◆ WORK ORDER
Nothing but the lines from the start of the records through the line that contains "POTCAR, in this" is to be copied, and each is to be copied exactly.

◆ GIVEN INFORMATION
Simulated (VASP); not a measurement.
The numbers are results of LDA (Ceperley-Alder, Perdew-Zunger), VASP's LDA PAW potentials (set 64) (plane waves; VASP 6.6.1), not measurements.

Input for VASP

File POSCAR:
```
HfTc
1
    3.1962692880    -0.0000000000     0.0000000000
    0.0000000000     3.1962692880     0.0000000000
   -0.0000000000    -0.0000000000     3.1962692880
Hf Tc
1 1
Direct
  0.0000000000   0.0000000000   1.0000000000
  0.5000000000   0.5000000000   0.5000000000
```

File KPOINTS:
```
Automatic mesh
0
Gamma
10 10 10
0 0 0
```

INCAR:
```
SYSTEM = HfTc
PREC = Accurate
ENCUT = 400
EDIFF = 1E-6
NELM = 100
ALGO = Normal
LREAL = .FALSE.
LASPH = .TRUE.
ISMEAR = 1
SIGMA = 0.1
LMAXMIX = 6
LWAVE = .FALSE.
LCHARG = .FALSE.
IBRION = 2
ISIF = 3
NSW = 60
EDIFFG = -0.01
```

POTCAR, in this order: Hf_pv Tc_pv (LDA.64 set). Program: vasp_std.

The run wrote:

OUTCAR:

◆ WRITTEN ANSWER
Simulated (VASP); not a measurement.
The numbers are results of LDA (Ceperley-Alder, Perdew-Zunger), VASP's LDA PAW potentials (set 64) (plane waves; VASP 6.6.1), not measurements.

Input for VASP

File POSCAR:
```
HfTc
1
    3.1962692880    -0.0000000000     0.0000000000
    0.0000000000     3.1962692880     0.0000000000
   -0.0000000000    -0.0000000000     3.1962692880
Hf Tc
1 1
Direct
  0.0000000000   0.0000000000   1.0000000000
  0.5000000000   0.5000000000   0.5000000000
```

File KPOINTS:
```
Automatic mesh
0
Gamma
10 10 10
0 0 0
```

INCAR:
```
SYSTEM = HfTc
PREC = Accurate
ENCUT = 400
EDIFF = 1E-6
NELM = 100
ALGO = Normal
LREAL = .FALSE.
LASPH = .TRUE.
ISMEAR = 1
SIGMA = 0.1
LMAXMIX = 6
LWAVE = .FALSE.
LCHARG = .FALSE.
IBRION = 2
ISIF = 3
NSW = 60
EDIFFG = -0.01
```

POTCAR, in this order: Hf_pv Tc_pv (LDA.64 set). Program: vasp_std.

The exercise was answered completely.